━━━ Excerpted records

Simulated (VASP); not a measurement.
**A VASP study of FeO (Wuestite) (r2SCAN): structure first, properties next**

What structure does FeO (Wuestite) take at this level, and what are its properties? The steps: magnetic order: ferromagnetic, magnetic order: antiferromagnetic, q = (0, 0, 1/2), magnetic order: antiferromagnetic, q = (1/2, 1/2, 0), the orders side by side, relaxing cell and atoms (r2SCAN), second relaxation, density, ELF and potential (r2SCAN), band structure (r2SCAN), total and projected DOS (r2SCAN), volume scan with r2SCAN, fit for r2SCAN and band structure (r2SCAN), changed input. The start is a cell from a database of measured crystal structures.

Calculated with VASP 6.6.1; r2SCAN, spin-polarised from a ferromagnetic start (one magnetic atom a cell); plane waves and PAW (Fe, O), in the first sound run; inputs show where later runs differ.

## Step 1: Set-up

━━━━━━

* Work item: Exactness is what counts here: write out every record again.

* Written answer:
Simulated (VASP); not a measurement.
**A VASP study of FeO (Wuestite) (r2SCAN): structure first, properties next**

What structure does FeO (Wuestite) take at this level, and what are its properties? The steps: magnetic order: ferromagnetic, magnetic order: antiferromagnetic, q = (0, 0, 1/2), magnetic order: antiferromagnetic, q = (1/2, 1/2, 0), the orders side by side, relaxing cell and atoms (r2SCAN), second relaxation, density, ELF and potential (r2SCAN), band structure (r2SCAN), total and projected DOS (r2SCAN), volume scan with r2SCAN, fit for r2SCAN and band structure (r2SCAN), changed input. The start is a cell from a database of measured crystal structures.

Calculated with VASP 6.6.1; r2SCAN, spin-polarised from a ferromagnetic start (one magnetic atom a cell); plane waves and PAW (Fe, O), in the first sound run; inputs show where later runs differ.

## Step 1: Set-up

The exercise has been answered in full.